» **Source information**
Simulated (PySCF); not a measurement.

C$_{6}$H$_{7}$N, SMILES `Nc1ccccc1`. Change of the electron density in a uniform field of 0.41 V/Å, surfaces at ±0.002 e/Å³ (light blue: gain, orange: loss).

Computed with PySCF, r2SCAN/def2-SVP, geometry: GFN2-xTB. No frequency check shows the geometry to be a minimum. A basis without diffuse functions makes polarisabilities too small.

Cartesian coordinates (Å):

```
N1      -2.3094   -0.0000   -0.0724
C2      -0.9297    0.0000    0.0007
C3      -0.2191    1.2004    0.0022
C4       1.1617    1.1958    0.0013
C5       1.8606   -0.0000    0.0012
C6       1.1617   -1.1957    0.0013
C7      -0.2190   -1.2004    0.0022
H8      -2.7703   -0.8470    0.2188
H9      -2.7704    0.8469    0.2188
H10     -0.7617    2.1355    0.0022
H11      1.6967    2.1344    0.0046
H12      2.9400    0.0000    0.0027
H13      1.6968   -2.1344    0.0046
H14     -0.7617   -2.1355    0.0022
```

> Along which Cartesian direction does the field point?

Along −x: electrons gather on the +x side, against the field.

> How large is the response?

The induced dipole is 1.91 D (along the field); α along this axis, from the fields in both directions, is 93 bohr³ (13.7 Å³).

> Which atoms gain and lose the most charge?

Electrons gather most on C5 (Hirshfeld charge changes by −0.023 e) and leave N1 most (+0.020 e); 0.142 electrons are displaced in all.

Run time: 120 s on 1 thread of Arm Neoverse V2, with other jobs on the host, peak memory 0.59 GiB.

» **Required action**
Would you output, unchanged, each line from the start of the records to the line that holds "Electrons gather most", both included and nothing else?

» **Reply**
Simulated (PySCF); not a measurement.

C$_{6}$H$_{7}$N, SMILES `Nc1ccccc1`. Change of the electron density in a uniform field of 0.41 V/Å, surfaces at ±0.002 e/Å³ (light blue: gain, orange: loss).

Computed with PySCF, r2SCAN/def2-SVP, geometry: GFN2-xTB. No frequency check shows the geometry to be a minimum. A basis without diffuse functions makes polarisabilities too small.

Cartesian coordinates (Å):

```
N1      -2.3094   -0.0000   -0.0724
C2      -0.9297    0.0000    0.0007
C3      -0.2191    1.2004    0.0022
C4       1.1617    1.1958    0.0013
C5       1.8606   -0.0000    0.0012
C6       1.1617   -1.1957    0.0013
C7      -0.2190   -1.2004    0.0022
H8      -2.7703   -0.8470    0.2188
H9      -2.7704    0.8469    0.2188
H10     -0.7617    2.1355    0.0022
H11      1.6967    2.1344    0.0046
H12      2.9400    0.0000    0.0027
H13      1.6968   -2.1344    0.0046
H14     -0.7617   -2.1355    0.0022
```

> Along which Cartesian direction does the field point?

Along −x: electrons gather on the +x side, against the field.

> How large is the response?

The induced dipole is 1.91 D (along the field); α along this axis, from the fields in both directions, is 93 bohr³ (13.7 Å³).

> Which atoms gain and lose the most charge?

Electrons gather most on C5 (Hirshfeld charge changes by −0.023 e) and leave N1 most (+0.020 e); 0.142 electrons are displaced in all.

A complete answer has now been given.